Record excerpts —
━━━━━━━━

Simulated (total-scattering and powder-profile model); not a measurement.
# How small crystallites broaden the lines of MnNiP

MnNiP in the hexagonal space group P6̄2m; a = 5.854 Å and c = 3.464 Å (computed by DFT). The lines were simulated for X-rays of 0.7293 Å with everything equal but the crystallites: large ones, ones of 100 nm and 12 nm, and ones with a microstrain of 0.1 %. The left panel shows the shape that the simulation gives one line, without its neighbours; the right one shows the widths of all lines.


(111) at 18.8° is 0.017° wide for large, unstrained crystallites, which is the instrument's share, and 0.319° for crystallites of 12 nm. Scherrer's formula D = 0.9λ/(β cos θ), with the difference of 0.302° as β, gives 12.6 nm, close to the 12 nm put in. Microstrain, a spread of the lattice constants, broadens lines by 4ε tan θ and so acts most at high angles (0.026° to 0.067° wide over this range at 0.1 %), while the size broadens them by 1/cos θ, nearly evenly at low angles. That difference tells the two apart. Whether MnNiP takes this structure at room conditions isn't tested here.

━━━━━━━━

Work order — Return the lines of the listing above exactly as they appear, starting with the first and stopping after the line that holds "MnNiP in the".

Exercise result —
Simulated (total-scattering and powder-profile model); not a measurement.
# How small crystallites broaden the lines of MnNiP

MnNiP in the hexagonal space group P6̄2m; a = 5.854 Å and c = 3.464 Å (computed by DFT). The lines were simulated for X-rays of 0.7293 Å with everything equal but the crystallites: large ones, ones of 100 nm and 12 nm, and ones with a microstrain of 0.1 %. The left panel shows the shape that the simulation gives one line, without its neighbours; the right one shows the widths of all lines.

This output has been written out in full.